Each line from the opening of the records that follow to the line with "It took 13 min" needs to be written out exactly. Add nothing.

+===+

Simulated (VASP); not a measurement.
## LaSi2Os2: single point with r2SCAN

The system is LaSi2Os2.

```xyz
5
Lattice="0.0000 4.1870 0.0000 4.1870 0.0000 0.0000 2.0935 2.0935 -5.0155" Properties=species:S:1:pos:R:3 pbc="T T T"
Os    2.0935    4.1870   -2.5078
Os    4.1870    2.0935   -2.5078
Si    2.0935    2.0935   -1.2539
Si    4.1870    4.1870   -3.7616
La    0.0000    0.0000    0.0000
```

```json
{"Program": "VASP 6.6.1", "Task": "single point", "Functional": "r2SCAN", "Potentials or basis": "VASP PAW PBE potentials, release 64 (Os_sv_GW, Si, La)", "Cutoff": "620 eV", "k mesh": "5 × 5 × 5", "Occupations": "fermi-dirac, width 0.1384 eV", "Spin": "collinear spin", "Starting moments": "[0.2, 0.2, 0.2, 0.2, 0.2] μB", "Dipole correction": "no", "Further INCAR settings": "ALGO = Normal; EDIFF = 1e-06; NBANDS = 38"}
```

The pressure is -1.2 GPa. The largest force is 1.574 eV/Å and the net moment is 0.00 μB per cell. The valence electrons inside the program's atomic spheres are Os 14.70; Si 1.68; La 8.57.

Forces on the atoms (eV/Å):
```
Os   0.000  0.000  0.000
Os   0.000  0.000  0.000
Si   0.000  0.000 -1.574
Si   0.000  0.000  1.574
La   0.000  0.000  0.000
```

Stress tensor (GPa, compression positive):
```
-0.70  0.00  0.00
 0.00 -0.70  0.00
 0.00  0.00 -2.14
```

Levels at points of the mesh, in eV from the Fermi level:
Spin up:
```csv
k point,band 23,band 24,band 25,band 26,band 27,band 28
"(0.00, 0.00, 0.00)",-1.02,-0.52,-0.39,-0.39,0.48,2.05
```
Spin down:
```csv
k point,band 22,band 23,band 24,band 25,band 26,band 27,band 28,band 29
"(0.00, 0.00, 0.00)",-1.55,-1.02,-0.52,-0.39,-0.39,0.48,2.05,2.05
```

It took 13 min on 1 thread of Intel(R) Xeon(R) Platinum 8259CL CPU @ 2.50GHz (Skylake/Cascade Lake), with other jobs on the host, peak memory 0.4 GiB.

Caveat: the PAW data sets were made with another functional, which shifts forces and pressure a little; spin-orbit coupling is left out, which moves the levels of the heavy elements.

+===+

◆ **Response area**
Simulated (VASP); not a measurement.
## LaSi2Os2: single point with r2SCAN

The system is LaSi2Os2.

```xyz
5
Lattice="0.0000 4.1870 0.0000 4.1870 0.0000 0.0000 2.0935 2.0935 -5.0155" Properties=species:S:1:pos:R:3 pbc="T T T"
Os    2.0935    4.1870   -2.5078
Os    4.1870    2.0935   -2.5078
Si    2.0935    2.0935   -1.2539
Si    4.1870    4.1870   -3.7616
La    0.0000    0.0000    0.0000
```

```json
{"Program": "VASP 6.6.1", "Task": "single point", "Functional": "r2SCAN", "Potentials or basis": "VASP PAW PBE potentials, release 64 (Os_sv_GW, Si, La)", "Cutoff": "620 eV", "k mesh": "5 × 5 × 5", "Occupations": "fermi-dirac, width 0.1384 eV", "Spin": "collinear spin", "Starting moments": "[0.2, 0.2, 0.2, 0.2, 0.2] μB", "Dipole correction": "no", "Further INCAR settings": "ALGO = Normal; EDIFF = 1e-06; NBANDS = 38"}
```

The pressure is -1.2 GPa. The largest force is 1.574 eV/Å and the net moment is 0.00 μB per cell. The valence electrons inside the program's atomic spheres are Os 14.70; Si 1.68; La 8.57.

Forces on the atoms (eV/Å):
```
Os   0.000  0.000  0.000
Os   0.000  0.000  0.000
Si   0.000  0.000 -1.574
Si   0.000  0.000  1.574
La   0.000  0.000  0.000
```

Stress tensor (GPa, compression positive):
```
-0.70  0.00  0.00
 0.00 -0.70  0.00
 0.00  0.00 -2.14
```

Levels at points of the mesh, in eV from the Fermi level:
Spin up:
```csv
k point,band 23,band 24,band 25,band 26,band 27,band 28
"(0.00, 0.00, 0.00)",-1.02,-0.52,-0.39,-0.39,0.48,2.05
```
Spin down:
```csv
k point,band 22,band 23,band 24,band 25,band 26,band 27,band 28,band 29
"(0.00, 0.00, 0.00)",-1.55,-1.02,-0.52,-0.39,-0.39,0.48,2.05,2.05
```

It took 13 min on 1 thread of Intel(R) Xeon(R) Platinum 8259CL CPU @ 2.50GHz (Skylake/Cascade Lake), with other jobs on the host, peak memory 0.4 GiB.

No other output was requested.